RECORD EXTRACTS:
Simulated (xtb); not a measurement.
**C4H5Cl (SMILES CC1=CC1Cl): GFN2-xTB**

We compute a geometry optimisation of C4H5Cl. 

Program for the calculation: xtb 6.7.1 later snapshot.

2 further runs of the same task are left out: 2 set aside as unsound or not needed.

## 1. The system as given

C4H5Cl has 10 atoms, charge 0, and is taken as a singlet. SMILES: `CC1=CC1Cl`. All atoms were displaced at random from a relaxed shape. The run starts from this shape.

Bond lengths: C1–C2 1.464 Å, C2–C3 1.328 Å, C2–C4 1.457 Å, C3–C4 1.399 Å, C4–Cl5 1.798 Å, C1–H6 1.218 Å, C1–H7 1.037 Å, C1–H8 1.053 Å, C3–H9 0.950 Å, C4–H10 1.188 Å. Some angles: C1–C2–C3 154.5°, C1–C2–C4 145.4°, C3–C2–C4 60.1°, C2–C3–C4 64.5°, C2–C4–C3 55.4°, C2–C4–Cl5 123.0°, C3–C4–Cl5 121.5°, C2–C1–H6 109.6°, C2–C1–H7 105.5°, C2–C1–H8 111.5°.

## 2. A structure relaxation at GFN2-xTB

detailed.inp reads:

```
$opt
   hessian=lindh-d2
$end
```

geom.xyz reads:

WORK INSTRUCTION: Nothing but the lines above from the one containing "(SMILES CC1=CC1Cl): GFN2-xTB**" through the one containing "C4H5Cl has 10" should appear in the answer, each repeated exactly.

EXERCISE ANSWER:
**C4H5Cl (SMILES CC1=CC1Cl): GFN2-xTB**

We compute a geometry optimisation of C4H5Cl. 

Program for the calculation: xtb 6.7.1 later snapshot.

2 further runs of the same task are left out: 2 set aside as unsound or not needed.

## 1. The system as given

C4H5Cl has 10 atoms, charge 0, and is taken as a singlet. SMILES: `CC1=CC1Cl`. All atoms were displaced at random from a relaxed shape. The run starts from this shape.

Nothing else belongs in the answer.